++++

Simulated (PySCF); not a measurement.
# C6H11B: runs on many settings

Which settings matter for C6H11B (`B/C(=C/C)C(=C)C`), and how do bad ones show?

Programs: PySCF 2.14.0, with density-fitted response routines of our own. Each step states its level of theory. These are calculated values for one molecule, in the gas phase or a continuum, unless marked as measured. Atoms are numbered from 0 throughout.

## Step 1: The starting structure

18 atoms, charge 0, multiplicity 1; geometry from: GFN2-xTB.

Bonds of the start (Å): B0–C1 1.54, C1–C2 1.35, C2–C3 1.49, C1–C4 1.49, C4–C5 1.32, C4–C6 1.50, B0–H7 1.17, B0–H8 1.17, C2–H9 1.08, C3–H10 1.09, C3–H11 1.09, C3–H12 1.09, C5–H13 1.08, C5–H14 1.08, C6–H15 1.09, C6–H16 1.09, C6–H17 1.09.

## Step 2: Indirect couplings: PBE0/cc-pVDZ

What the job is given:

++++

=== Required action ===
Give the entries again in full, with nothing changed.

=== Exercise solution ===
Simulated (PySCF); not a measurement.
# C6H11B: runs on many settings

Which settings matter for C6H11B (`B/C(=C/C)C(=C)C`), and how do bad ones show?

Programs: PySCF 2.14.0, with density-fitted response routines of our own. Each step states its level of theory. These are calculated values for one molecule, in the gas phase or a continuum, unless marked as measured. Atoms are numbered from 0 throughout.

## Step 1: The starting structure

18 atoms, charge 0, multiplicity 1; geometry from: GFN2-xTB.

Bonds of the start (Å): B0–C1 1.54, C1–C2 1.35, C2–C3 1.49, C1–C4 1.49, C4–C5 1.32, C4–C6 1.50, B0–H7 1.17, B0–H8 1.17, C2–H9 1.08, C3–H10 1.09, C3–H11 1.09, C3–H12 1.09, C5–H13 1.08, C5–H14 1.08, C6–H15 1.09, C6–H16 1.09, C6–H17 1.09.

## Step 2: Indirect couplings: PBE0/cc-pVDZ

What the job is given:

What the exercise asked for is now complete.